● **DATASET**
◆ ◆ ◆ ◆ ◆
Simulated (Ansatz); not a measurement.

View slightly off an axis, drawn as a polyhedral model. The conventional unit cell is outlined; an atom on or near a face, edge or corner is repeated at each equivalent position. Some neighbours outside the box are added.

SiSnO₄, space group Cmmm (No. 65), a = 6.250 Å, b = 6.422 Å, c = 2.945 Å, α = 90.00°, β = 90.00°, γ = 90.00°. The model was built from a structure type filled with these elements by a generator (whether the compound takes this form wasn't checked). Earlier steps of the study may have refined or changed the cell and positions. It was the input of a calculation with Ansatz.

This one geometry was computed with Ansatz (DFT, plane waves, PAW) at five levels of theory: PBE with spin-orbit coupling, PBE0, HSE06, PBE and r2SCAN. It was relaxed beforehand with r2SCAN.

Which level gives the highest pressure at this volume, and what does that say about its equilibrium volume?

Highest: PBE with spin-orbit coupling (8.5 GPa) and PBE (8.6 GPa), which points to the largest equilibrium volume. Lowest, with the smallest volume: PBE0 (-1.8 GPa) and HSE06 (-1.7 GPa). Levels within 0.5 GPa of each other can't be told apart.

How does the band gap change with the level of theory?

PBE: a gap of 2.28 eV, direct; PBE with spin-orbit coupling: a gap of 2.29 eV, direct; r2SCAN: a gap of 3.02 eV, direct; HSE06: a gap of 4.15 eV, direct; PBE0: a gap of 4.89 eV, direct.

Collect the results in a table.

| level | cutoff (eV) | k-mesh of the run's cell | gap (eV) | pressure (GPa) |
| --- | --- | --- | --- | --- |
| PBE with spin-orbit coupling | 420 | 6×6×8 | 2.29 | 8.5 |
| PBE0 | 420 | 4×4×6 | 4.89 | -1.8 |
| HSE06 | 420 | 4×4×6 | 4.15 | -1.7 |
◆ ◆ ◆ ◆ ◆

● **WORK INSTRUCTION**
Only the lines from the first line of the records through the one containing "View slightly off" should be reproduced, exactly, with both of them included.

● **EXERCISE ANSWER**
Simulated (Ansatz); not a measurement.

View slightly off an axis, drawn as a polyhedral model. The conventional unit cell is outlined; an atom on or near a face, edge or corner is repeated at each equivalent position. Some neighbours outside the box are added.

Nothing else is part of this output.